▶ Data for review:
##############################
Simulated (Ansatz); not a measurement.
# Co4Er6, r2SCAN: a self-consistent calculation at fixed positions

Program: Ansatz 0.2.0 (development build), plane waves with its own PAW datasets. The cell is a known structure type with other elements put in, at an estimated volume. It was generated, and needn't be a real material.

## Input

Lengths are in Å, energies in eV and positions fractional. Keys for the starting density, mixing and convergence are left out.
##############################

▶ Work request: Write down the entries above again. Copy them word for word.

▶ Task response:
Simulated (Ansatz); not a measurement.
# Co4Er6, r2SCAN: a self-consistent calculation at fixed positions

Program: Ansatz 0.2.0 (development build), plane waves with its own PAW datasets. The cell is a known structure type with other elements put in, at an estimated volume. It was generated, and needn't be a real material.

## Input

Lengths are in Å, energies in eV and positions fractional. Keys for the starting density, mixing and convergence are left out.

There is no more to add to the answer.